→ **Work item**
All lines from the start of the listing below through the line containing "Wanted: a convergence" are to be written out again exactly, and no others.

START Dataset records

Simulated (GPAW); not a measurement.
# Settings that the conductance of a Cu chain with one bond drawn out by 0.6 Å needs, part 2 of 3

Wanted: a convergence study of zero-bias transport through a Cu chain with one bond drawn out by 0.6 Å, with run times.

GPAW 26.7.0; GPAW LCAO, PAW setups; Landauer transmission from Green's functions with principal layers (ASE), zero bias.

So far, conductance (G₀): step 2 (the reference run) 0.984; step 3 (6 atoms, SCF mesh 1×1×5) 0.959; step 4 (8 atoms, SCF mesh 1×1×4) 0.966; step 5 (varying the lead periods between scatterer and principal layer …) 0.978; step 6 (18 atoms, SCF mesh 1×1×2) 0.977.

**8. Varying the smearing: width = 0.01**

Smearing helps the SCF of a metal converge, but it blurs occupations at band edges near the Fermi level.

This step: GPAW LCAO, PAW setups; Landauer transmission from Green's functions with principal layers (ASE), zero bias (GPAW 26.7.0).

END Dataset records

→ **Written answer**
Simulated (GPAW); not a measurement.
# Settings that the conductance of a Cu chain with one bond drawn out by 0.6 Å needs, part 2 of 3

Wanted: a convergence study of zero-bias transport through a Cu chain with one bond drawn out by 0.6 Å, with run times.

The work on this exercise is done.